__Work instruction__
All lines from the one containing "Level of this" down to the one containing "Numbers of over", both ends included, are to be given again exactly; omit the rest of the listing below.

((
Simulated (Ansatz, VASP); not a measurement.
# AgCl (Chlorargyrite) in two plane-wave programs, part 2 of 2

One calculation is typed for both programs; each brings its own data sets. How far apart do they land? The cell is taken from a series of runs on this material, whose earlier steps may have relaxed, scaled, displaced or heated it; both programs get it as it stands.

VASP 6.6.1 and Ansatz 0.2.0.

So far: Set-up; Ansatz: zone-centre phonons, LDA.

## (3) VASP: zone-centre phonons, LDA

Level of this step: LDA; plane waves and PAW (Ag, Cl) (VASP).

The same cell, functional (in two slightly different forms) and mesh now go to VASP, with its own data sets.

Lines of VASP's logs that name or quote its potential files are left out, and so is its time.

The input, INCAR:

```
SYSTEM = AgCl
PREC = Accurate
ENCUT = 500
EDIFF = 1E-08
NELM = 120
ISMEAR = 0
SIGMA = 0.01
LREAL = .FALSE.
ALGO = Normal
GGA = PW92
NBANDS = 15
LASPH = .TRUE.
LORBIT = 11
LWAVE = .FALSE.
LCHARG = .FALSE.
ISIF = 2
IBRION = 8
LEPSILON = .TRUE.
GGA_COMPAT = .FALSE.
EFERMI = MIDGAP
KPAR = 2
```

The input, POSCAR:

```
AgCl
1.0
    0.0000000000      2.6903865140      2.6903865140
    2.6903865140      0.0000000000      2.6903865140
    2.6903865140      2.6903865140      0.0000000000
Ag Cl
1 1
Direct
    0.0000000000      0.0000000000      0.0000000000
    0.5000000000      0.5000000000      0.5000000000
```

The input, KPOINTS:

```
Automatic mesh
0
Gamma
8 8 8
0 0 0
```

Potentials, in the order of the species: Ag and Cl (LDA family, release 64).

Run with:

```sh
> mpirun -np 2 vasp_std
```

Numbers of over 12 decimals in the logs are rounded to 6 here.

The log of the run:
))

__Exercise solution__
Level of this step: LDA; plane waves and PAW (Ag, Cl) (VASP).

The same cell, functional (in two slightly different forms) and mesh now go to VASP, with its own data sets.

Lines of VASP's logs that name or quote its potential files are left out, and so is its time.

The input, INCAR:

```
SYSTEM = AgCl
PREC = Accurate
ENCUT = 500
EDIFF = 1E-08
NELM = 120
ISMEAR = 0
SIGMA = 0.01
LREAL = .FALSE.
ALGO = Normal
GGA = PW92
NBANDS = 15
LASPH = .TRUE.
LORBIT = 11
LWAVE = .FALSE.
LCHARG = .FALSE.
ISIF = 2
IBRION = 8
LEPSILON = .TRUE.
GGA_COMPAT = .FALSE.
EFERMI = MIDGAP
KPAR = 2
```

The input, POSCAR:

```
AgCl
1.0
    0.0000000000      2.6903865140      2.6903865140
    2.6903865140      0.0000000000      2.6903865140
    2.6903865140      2.6903865140      0.0000000000
Ag Cl
1 1
Direct
    0.0000000000      0.0000000000      0.0000000000
    0.5000000000      0.5000000000      0.5000000000
```

The input, KPOINTS:

```
Automatic mesh
0
Gamma
8 8 8
0 0 0
```

Potentials, in the order of the species: Ag and Cl (LDA family, release 64).

Run with:

```sh
> mpirun -np 2 vasp_std
```

Numbers of over 12 decimals in the logs are rounded to 6 here.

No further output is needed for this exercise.